####

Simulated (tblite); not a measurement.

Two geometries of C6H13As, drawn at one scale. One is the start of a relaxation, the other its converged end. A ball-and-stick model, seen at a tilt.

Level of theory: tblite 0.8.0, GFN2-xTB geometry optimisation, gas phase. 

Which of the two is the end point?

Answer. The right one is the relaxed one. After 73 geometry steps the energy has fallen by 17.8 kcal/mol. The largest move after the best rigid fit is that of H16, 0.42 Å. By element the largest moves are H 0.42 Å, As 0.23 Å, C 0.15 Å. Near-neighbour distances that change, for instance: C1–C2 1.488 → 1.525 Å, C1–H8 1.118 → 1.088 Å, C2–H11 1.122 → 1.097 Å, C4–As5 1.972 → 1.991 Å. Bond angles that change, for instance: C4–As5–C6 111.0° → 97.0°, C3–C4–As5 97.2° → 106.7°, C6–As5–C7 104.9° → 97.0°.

####

Could you repeat exactly the lines above from the line with "Level of theory: tblite" up to and including the line with "Which of the two is the end point?", and only those?

» **Written answer**
Level of theory: tblite 0.8.0, GFN2-xTB geometry optimisation, gas phase. 

Which of the two is the end point?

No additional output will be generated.